(Dataset content begins)

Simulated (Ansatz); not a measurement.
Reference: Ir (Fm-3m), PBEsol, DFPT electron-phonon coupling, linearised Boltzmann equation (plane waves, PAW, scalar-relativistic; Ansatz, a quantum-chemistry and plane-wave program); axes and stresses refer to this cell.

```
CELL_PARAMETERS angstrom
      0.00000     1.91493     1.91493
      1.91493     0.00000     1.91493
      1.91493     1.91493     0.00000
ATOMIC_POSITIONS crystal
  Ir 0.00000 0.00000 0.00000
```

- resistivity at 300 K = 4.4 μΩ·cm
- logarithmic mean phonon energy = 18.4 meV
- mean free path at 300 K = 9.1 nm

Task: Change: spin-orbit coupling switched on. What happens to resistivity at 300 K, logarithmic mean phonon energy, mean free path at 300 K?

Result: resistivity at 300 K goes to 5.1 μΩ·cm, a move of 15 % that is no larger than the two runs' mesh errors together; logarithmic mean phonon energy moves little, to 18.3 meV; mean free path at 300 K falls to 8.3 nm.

(Dataset content ends)

▶ Work instruction: Copy out each record above exactly, leaving nothing out.

▶ Your response:
Simulated (Ansatz); not a measurement.
Reference: Ir (Fm-3m), PBEsol, DFPT electron-phonon coupling, linearised Boltzmann equation (plane waves, PAW, scalar-relativistic; Ansatz, a quantum-chemistry and plane-wave program); axes and stresses refer to this cell.

```
CELL_PARAMETERS angstrom
      0.00000     1.91493     1.91493
      1.91493     0.00000     1.91493
      1.91493     1.91493     0.00000
ATOMIC_POSITIONS crystal
  Ir 0.00000 0.00000 0.00000
```

- resistivity at 300 K = 4.4 μΩ·cm
- logarithmic mean phonon energy = 18.4 meV
- mean free path at 300 K = 9.1 nm

Task: Change: spin-orbit coupling switched on. What happens to resistivity at 300 K, logarithmic mean phonon energy, mean free path at 300 K?

Result: resistivity at 300 K goes to 5.1 μΩ·cm, a move of 15 % that is no larger than the two runs' mesh errors together; logarithmic mean phonon energy moves little, to 18.3 meV; mean free path at 300 K falls to 8.3 nm.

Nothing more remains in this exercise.